_Work request_
What follows is a listing to be repeated in full and without alteration.

^^^^

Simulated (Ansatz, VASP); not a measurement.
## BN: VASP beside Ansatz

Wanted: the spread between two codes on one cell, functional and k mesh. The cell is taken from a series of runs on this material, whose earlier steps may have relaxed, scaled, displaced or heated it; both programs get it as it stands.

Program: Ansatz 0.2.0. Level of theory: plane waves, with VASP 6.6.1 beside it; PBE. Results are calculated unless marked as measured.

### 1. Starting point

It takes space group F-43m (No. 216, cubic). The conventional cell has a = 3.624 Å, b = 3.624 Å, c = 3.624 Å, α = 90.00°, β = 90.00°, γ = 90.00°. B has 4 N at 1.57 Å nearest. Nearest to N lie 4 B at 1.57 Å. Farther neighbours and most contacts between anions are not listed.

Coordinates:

^^^^

_Exercise output_
Simulated (Ansatz, VASP); not a measurement.
## BN: VASP beside Ansatz

Wanted: the spread between two codes on one cell, functional and k mesh. The cell is taken from a series of runs on this material, whose earlier steps may have relaxed, scaled, displaced or heated it; both programs get it as it stands.

Program: Ansatz 0.2.0. Level of theory: plane waves, with VASP 6.6.1 beside it; PBE. Results are calculated unless marked as measured.

### 1. Starting point

It takes space group F-43m (No. 216, cubic). The conventional cell has a = 3.624 Å, b = 3.624 Å, c = 3.624 Å, α = 90.00°, β = 90.00°, γ = 90.00°. B has 4 N at 1.57 Å nearest. Nearest to N lie 4 B at 1.57 Å. Farther neighbours and most contacts between anions are not listed.

Coordinates:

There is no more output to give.